**RECORDS SHOWN**
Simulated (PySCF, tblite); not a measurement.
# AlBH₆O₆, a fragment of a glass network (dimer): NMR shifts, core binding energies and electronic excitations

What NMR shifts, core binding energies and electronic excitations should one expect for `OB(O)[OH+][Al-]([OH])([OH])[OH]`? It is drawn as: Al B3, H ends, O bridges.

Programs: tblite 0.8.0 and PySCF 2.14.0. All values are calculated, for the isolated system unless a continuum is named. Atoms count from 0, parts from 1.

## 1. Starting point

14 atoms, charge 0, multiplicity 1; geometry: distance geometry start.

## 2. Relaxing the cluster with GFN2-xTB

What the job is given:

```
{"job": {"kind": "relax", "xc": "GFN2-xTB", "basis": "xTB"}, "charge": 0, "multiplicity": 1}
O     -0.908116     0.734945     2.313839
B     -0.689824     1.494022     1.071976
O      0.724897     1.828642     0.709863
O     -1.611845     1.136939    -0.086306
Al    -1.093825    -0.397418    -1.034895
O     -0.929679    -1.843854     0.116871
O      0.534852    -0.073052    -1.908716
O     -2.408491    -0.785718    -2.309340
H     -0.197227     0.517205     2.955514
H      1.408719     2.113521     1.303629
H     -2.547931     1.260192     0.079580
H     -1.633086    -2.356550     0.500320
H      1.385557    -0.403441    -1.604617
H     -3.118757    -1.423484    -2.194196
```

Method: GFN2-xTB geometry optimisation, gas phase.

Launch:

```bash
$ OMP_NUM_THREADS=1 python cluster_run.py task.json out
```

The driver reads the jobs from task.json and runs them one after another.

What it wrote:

**REQUIRED ACTION**
An exact copy of the lines above, from the one containing "What NMR shifts, core" down to the one containing "The driver reads" and including both, is the whole answer; retype it and nothing else.

**ANSWER SPACE**
What NMR shifts, core binding energies and electronic excitations should one expect for `OB(O)[OH+][Al-]([OH])([OH])[OH]`? It is drawn as: Al B3, H ends, O bridges.

Programs: tblite 0.8.0 and PySCF 2.14.0. All values are calculated, for the isolated system unless a continuum is named. Atoms count from 0, parts from 1.

## 1. Starting point

14 atoms, charge 0, multiplicity 1; geometry: distance geometry start.

## 2. Relaxing the cluster with GFN2-xTB

What the job is given:

```
{"job": {"kind": "relax", "xc": "GFN2-xTB", "basis": "xTB"}, "charge": 0, "multiplicity": 1}
O     -0.908116     0.734945     2.313839
B     -0.689824     1.494022     1.071976
O      0.724897     1.828642     0.709863
O     -1.611845     1.136939    -0.086306
Al    -1.093825    -0.397418    -1.034895
O     -0.929679    -1.843854     0.116871
O      0.534852    -0.073052    -1.908716
O     -2.408491    -0.785718    -2.309340
H     -0.197227     0.517205     2.955514
H      1.408719     2.113521     1.303629
H     -2.547931     1.260192     0.079580
H     -1.633086    -2.356550     0.500320
H      1.385557    -0.403441    -1.604617
H     -3.118757    -1.423484    -2.194196
```

Method: GFN2-xTB geometry optimisation, gas phase.

Launch:

```bash
$ OMP_NUM_THREADS=1 python cluster_run.py task.json out
```

The driver reads the jobs from task.json and runs them one after another.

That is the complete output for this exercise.